————————

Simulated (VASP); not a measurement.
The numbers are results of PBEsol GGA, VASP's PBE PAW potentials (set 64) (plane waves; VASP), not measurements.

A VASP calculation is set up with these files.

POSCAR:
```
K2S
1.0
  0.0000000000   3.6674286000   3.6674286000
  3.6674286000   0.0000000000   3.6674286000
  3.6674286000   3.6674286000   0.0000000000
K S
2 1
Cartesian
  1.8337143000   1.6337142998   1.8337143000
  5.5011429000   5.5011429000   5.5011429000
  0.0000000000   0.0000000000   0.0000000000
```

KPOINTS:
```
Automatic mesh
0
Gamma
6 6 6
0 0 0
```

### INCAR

————————

### WORK ORDER
Give the records back in full, word for word.

### TASK OUTPUT
Simulated (VASP); not a measurement.
The numbers are results of PBEsol GGA, VASP's PBE PAW potentials (set 64) (plane waves; VASP), not measurements.

A VASP calculation is set up with these files.

POSCAR:
```
K2S
1.0
  0.0000000000   3.6674286000   3.6674286000
  3.6674286000   0.0000000000   3.6674286000
  3.6674286000   3.6674286000   0.0000000000
K S
2 1
Cartesian
  1.8337143000   1.6337142998   1.8337143000
  5.5011429000   5.5011429000   5.5011429000
  0.0000000000   0.0000000000   0.0000000000
```

KPOINTS:
```
Automatic mesh
0
Gamma
6 6 6
0 0 0
```

### INCAR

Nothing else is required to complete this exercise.